## [Source information]
--- START ---

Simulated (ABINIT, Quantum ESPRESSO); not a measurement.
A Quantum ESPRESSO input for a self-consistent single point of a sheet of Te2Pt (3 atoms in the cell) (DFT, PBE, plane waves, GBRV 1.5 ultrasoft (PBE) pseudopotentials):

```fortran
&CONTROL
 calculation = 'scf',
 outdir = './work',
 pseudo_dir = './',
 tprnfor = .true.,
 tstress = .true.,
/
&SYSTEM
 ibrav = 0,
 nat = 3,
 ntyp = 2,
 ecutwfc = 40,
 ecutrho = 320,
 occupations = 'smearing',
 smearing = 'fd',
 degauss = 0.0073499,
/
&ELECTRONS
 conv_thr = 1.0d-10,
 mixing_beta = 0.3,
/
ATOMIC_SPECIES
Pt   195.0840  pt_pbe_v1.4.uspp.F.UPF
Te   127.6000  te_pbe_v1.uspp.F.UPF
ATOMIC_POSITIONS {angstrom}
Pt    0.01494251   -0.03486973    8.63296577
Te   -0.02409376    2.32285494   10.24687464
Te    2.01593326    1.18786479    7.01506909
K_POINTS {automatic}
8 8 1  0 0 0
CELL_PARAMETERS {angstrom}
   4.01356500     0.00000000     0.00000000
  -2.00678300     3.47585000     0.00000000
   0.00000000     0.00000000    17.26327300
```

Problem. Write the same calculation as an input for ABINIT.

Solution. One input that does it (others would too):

--- END ---

## [Activity]
Could you set down, word for word, only the lines above from the line with "A Quantum ESPRESSO" to the line with "Problem. Write the", including both?

## [Expected answer]
A Quantum ESPRESSO input for a self-consistent single point of a sheet of Te2Pt (3 atoms in the cell) (DFT, PBE, plane waves, GBRV 1.5 ultrasoft (PBE) pseudopotentials):

```fortran
&CONTROL
 calculation = 'scf',
 outdir = './work',
 pseudo_dir = './',
 tprnfor = .true.,
 tstress = .true.,
/
&SYSTEM
 ibrav = 0,
 nat = 3,
 ntyp = 2,
 ecutwfc = 40,
 ecutrho = 320,
 occupations = 'smearing',
 smearing = 'fd',
 degauss = 0.0073499,
/
&ELECTRONS
 conv_thr = 1.0d-10,
 mixing_beta = 0.3,
/
ATOMIC_SPECIES
Pt   195.0840  pt_pbe_v1.4.uspp.F.UPF
Te   127.6000  te_pbe_v1.uspp.F.UPF
ATOMIC_POSITIONS {angstrom}
Pt    0.01494251   -0.03486973    8.63296577
Te   -0.02409376    2.32285494   10.24687464
Te    2.01593326    1.18786479    7.01506909
K_POINTS {automatic}
8 8 1  0 0 0
CELL_PARAMETERS {angstrom}
   4.01356500     0.00000000     0.00000000
  -2.00678300     3.47585000     0.00000000
   0.00000000     0.00000000    17.26327300
```

Problem. Write the same calculation as an input for ABINIT.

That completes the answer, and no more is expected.